---------- LISTED RECORDS ----------

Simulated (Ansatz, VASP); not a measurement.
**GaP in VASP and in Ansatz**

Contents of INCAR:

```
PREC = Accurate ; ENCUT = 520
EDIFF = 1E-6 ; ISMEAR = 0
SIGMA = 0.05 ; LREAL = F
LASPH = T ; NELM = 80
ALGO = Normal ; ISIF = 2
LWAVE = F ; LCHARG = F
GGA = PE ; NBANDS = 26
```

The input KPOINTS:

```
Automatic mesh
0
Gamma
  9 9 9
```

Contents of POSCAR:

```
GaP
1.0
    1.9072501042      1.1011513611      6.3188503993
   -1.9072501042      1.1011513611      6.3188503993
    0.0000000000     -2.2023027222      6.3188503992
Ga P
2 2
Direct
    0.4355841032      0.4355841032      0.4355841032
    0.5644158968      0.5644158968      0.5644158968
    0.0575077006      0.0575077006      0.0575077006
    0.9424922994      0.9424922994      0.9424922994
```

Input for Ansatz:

----------

Repeat each entry above, keeping every word exact.

WRITTEN REPLY:
Simulated (Ansatz, VASP); not a measurement.
**GaP in VASP and in Ansatz**

Contents of INCAR:

```
PREC = Accurate ; ENCUT = 520
EDIFF = 1E-6 ; ISMEAR = 0
SIGMA = 0.05 ; LREAL = F
LASPH = T ; NELM = 80
ALGO = Normal ; ISIF = 2
LWAVE = F ; LCHARG = F
GGA = PE ; NBANDS = 26
```

The input KPOINTS:

```
Automatic mesh
0
Gamma
  9 9 9
```

Contents of POSCAR:

```
GaP
1.0
    1.9072501042      1.1011513611      6.3188503993
   -1.9072501042      1.1011513611      6.3188503993
    0.0000000000     -2.2023027222      6.3188503992
Ga P
2 2
Direct
    0.4355841032      0.4355841032      0.4355841032
    0.5644158968      0.5644158968      0.5644158968
    0.0575077006      0.0575077006      0.0575077006
    0.9424922994      0.9424922994      0.9424922994
```

Input for Ansatz:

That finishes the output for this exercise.